Supplied records -
----------

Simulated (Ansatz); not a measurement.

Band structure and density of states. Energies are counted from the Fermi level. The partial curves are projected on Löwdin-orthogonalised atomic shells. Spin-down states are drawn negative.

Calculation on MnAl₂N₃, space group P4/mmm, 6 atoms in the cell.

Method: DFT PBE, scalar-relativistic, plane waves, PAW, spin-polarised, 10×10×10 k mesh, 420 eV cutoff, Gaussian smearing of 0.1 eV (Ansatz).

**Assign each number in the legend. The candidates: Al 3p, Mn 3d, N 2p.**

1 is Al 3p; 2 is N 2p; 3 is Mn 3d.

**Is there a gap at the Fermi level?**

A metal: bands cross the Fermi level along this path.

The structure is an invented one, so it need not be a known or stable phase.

----------

Assigned task -
Reproduce, word for word and in full, only the lines above that start at the line with "the Fermi level?**" and run through the line with "A metal: bands", both ends included.

Expected answer -
**Is there a gap at the Fermi level?**

A metal: bands cross the Fermi level along this path.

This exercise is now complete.